Work request: Only an exact repetition of the entries counts as an answer.

Information:
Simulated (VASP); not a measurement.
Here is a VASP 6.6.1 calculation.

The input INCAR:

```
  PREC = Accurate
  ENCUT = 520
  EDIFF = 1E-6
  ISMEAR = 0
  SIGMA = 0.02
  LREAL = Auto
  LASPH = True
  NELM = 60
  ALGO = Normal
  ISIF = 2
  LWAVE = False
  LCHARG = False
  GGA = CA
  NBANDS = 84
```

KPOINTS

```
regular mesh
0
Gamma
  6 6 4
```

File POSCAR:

Response:
Simulated (VASP); not a measurement.
Here is a VASP 6.6.1 calculation.

The input INCAR:

```
  PREC = Accurate
  ENCUT = 520
  EDIFF = 1E-6
  ISMEAR = 0
  SIGMA = 0.02
  LREAL = Auto
  LASPH = True
  NELM = 60
  ALGO = Normal
  ISIF = 2
  LWAVE = False
  LCHARG = False
  GGA = CA
  NBANDS = 84
```

KPOINTS

```
regular mesh
0
Gamma
  6 6 4
```

File POSCAR:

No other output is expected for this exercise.